## Given data
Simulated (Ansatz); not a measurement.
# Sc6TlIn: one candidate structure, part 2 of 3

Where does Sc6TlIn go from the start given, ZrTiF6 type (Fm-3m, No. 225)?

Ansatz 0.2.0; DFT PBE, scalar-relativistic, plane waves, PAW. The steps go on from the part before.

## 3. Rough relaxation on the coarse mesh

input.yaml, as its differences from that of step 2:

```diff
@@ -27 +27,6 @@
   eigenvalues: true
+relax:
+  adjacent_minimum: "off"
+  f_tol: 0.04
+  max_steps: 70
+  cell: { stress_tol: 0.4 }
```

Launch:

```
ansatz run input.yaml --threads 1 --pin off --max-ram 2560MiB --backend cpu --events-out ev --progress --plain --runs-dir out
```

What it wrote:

## Work task
Write out every entry exactly as given.

## Exercise answer
Simulated (Ansatz); not a measurement.
# Sc6TlIn: one candidate structure, part 2 of 3

Where does Sc6TlIn go from the start given, ZrTiF6 type (Fm-3m, No. 225)?

Ansatz 0.2.0; DFT PBE, scalar-relativistic, plane waves, PAW. The steps go on from the part before.

## 3. Rough relaxation on the coarse mesh

input.yaml, as its differences from that of step 2:

```diff
@@ -27 +27,6 @@
   eigenvalues: true
+relax:
+  adjacent_minimum: "off"
+  f_tol: 0.04
+  max_steps: 70
+  cell: { stress_tol: 0.4 }
```

Launch:

```
ansatz run input.yaml --threads 1 --pin off --max-ram 2560MiB --backend cpu --events-out ev --progress --plain --runs-dir out
```

What it wrote:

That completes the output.